ASSIGNED TASK:
Transcribe the listing below in its entirety, exactly.

DATA RECORDS:
= Beginning of Section =

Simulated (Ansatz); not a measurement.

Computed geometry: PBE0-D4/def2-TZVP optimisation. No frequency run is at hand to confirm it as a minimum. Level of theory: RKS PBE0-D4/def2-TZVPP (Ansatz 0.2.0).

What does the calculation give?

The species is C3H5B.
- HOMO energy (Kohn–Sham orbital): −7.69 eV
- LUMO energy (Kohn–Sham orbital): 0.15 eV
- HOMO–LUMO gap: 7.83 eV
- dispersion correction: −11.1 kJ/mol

= End of Section =

TASK SOLUTION:
Simulated (Ansatz); not a measurement.

Computed geometry: PBE0-D4/def2-TZVP optimisation. No frequency run is at hand to confirm it as a minimum. Level of theory: RKS PBE0-D4/def2-TZVPP (Ansatz 0.2.0).

What does the calculation give?

The species is C3H5B.
- HOMO energy (Kohn–Sham orbital): −7.69 eV
- LUMO energy (Kohn–Sham orbital): 0.15 eV
- HOMO–LUMO gap: 7.83 eV
- dispersion correction: −11.1 kJ/mol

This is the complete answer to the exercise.